Action item =>
A word-for-word repetition of the records beneath this task is the expected answer.

Provided information =>
+++

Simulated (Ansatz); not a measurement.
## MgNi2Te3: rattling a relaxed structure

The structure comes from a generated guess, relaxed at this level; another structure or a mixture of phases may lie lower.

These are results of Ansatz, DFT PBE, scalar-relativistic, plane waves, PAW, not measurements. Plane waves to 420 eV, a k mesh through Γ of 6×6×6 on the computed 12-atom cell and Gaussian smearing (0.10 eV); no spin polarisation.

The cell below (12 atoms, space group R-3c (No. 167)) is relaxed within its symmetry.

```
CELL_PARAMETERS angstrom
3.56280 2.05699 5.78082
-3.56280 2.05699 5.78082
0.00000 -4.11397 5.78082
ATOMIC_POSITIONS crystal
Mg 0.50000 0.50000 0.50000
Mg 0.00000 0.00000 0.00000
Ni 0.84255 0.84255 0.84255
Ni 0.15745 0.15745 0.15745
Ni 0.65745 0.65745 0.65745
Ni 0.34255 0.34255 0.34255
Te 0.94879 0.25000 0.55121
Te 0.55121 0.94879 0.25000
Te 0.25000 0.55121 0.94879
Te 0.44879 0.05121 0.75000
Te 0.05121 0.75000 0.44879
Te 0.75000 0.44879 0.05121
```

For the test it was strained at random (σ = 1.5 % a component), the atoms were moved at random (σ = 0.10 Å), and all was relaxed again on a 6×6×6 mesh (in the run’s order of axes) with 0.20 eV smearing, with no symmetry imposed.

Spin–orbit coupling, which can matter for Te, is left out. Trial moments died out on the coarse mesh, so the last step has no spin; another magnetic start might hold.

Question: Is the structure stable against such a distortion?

+++

Exercise response =>
Simulated (Ansatz); not a measurement.
## MgNi2Te3: rattling a relaxed structure

The structure comes from a generated guess, relaxed at this level; another structure or a mixture of phases may lie lower.

These are results of Ansatz, DFT PBE, scalar-relativistic, plane waves, PAW, not measurements. Plane waves to 420 eV, a k mesh through Γ of 6×6×6 on the computed 12-atom cell and Gaussian smearing (0.10 eV); no spin polarisation.

The cell below (12 atoms, space group R-3c (No. 167)) is relaxed within its symmetry.

```
CELL_PARAMETERS angstrom
3.56280 2.05699 5.78082
-3.56280 2.05699 5.78082
0.00000 -4.11397 5.78082
ATOMIC_POSITIONS crystal
Mg 0.50000 0.50000 0.50000
Mg 0.00000 0.00000 0.00000
Ni 0.84255 0.84255 0.84255
Ni 0.15745 0.15745 0.15745
Ni 0.65745 0.65745 0.65745
Ni 0.34255 0.34255 0.34255
Te 0.94879 0.25000 0.55121
Te 0.55121 0.94879 0.25000
Te 0.25000 0.55121 0.94879
Te 0.44879 0.05121 0.75000
Te 0.05121 0.75000 0.44879
Te 0.75000 0.44879 0.05121
```

For the test it was strained at random (σ = 1.5 % a component), the atoms were moved at random (σ = 0.10 Å), and all was relaxed again on a 6×6×6 mesh (in the run’s order of axes) with 0.20 eV smearing, with no symmetry imposed.

Spin–orbit coupling, which can matter for Te, is left out. Trial moments died out on the coarse mesh, so the last step has no spin; another magnetic start might hold.

Question: Is the structure stable against such a distortion?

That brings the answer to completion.